• [Work item]: Starting at the first line of the records below, transcribe each line exactly, ending with the line that contains "A single-phase powder".

──────────────────────────────
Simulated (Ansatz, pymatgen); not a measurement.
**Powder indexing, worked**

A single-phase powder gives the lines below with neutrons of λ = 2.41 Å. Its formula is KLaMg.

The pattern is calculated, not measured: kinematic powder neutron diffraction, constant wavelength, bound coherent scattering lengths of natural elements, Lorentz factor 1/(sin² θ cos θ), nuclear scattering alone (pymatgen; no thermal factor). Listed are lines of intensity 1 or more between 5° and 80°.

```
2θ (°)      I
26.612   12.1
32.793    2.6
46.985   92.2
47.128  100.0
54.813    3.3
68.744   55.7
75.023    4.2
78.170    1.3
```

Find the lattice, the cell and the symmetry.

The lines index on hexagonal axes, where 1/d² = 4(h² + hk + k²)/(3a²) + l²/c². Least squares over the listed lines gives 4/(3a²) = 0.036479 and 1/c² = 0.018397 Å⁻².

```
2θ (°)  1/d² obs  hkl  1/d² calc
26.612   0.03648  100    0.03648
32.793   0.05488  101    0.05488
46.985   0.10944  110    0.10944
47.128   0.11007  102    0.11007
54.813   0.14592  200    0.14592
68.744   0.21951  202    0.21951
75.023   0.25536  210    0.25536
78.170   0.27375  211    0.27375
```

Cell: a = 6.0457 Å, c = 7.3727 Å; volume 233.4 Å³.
──────────────────────────────

• [Answer space]:
Simulated (Ansatz, pymatgen); not a measurement.
**Powder indexing, worked**

A single-phase powder gives the lines below with neutrons of λ = 2.41 Å. Its formula is KLaMg.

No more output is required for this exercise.